### [Supplied data]
┏━━

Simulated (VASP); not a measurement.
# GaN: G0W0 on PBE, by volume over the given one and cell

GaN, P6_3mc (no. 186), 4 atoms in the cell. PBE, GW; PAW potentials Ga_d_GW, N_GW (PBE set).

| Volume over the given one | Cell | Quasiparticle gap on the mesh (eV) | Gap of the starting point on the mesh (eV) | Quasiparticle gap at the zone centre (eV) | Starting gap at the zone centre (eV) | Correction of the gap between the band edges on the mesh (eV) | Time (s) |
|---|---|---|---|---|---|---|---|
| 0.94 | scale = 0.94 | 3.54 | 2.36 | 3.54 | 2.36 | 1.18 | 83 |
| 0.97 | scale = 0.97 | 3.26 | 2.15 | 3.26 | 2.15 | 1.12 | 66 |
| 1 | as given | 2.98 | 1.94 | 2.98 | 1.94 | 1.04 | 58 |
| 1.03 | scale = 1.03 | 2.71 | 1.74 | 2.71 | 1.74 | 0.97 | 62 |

┗━━

### [Required action]
Reproduce the data shown above with every line intact.

### [Exercise result]
Simulated (VASP); not a measurement.
# GaN: G0W0 on PBE, by volume over the given one and cell

GaN, P6_3mc (no. 186), 4 atoms in the cell. PBE, GW; PAW potentials Ga_d_GW, N_GW (PBE set).

| Volume over the given one | Cell | Quasiparticle gap on the mesh (eV) | Gap of the starting point on the mesh (eV) | Quasiparticle gap at the zone centre (eV) | Starting gap at the zone centre (eV) | Correction of the gap between the band edges on the mesh (eV) | Time (s) |
|---|---|---|---|---|---|---|---|
| 0.94 | scale = 0.94 | 3.54 | 2.36 | 3.54 | 2.36 | 1.18 | 83 |
| 0.97 | scale = 0.97 | 3.26 | 2.15 | 3.26 | 2.15 | 1.12 | 66 |
| 1 | as given | 2.98 | 1.94 | 2.98 | 1.94 | 1.04 | 58 |
| 1.03 | scale = 1.03 | 2.71 | 1.74 | 2.71 | 1.74 | 0.97 | 62 |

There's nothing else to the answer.